**WORK TASK**.
Reproduce the entries exactly as they appear below.

DATA EXTRACT below:
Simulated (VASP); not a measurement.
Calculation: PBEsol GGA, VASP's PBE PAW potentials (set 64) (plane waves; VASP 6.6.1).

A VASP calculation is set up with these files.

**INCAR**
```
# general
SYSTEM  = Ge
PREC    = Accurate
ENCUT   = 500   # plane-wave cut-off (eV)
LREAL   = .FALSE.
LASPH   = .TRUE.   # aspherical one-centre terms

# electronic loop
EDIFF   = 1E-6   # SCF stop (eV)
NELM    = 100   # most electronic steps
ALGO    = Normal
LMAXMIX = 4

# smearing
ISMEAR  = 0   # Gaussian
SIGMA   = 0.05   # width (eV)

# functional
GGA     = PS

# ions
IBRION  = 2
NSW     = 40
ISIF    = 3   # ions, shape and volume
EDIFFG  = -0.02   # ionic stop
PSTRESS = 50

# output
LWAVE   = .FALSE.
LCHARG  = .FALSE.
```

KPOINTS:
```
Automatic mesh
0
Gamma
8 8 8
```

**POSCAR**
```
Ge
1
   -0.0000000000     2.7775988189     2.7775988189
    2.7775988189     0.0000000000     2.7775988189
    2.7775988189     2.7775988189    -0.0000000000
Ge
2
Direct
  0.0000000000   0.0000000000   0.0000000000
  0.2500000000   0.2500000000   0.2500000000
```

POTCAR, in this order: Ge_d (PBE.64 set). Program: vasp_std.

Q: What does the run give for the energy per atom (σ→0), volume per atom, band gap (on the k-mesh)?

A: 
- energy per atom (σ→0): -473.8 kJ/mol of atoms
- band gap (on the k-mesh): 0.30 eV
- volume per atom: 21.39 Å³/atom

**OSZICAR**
End of DATA EXTRACT.

**RESPONSE BOX**.
Simulated (VASP); not a measurement.
Calculation: PBEsol GGA, VASP's PBE PAW potentials (set 64) (plane waves; VASP 6.6.1).

A VASP calculation is set up with these files.

**INCAR**
```
# general
SYSTEM  = Ge
PREC    = Accurate
ENCUT   = 500   # plane-wave cut-off (eV)
LREAL   = .FALSE.
LASPH   = .TRUE.   # aspherical one-centre terms

# electronic loop
EDIFF   = 1E-6   # SCF stop (eV)
NELM    = 100   # most electronic steps
ALGO    = Normal
LMAXMIX = 4

# smearing
ISMEAR  = 0   # Gaussian
SIGMA   = 0.05   # width (eV)

# functional
GGA     = PS

# ions
IBRION  = 2
NSW     = 40
ISIF    = 3   # ions, shape and volume
EDIFFG  = -0.02   # ionic stop
PSTRESS = 50

# output
LWAVE   = .FALSE.
LCHARG  = .FALSE.
```

KPOINTS:
```
Automatic mesh
0
Gamma
8 8 8
```

**POSCAR**
```
Ge
1
   -0.0000000000     2.7775988189     2.7775988189
    2.7775988189     0.0000000000     2.7775988189
    2.7775988189     2.7775988189    -0.0000000000
Ge
2
Direct
  0.0000000000   0.0000000000   0.0000000000
  0.2500000000   0.2500000000   0.2500000000
```

POTCAR, in this order: Ge_d (PBE.64 set). Program: vasp_std.

Q: What does the run give for the energy per atom (σ→0), volume per atom, band gap (on the k-mesh)?

A: 
- energy per atom (σ→0): -473.8 kJ/mol of atoms
- band gap (on the k-mesh): 0.30 eV
- volume per atom: 21.39 Å³/atom

**OSZICAR**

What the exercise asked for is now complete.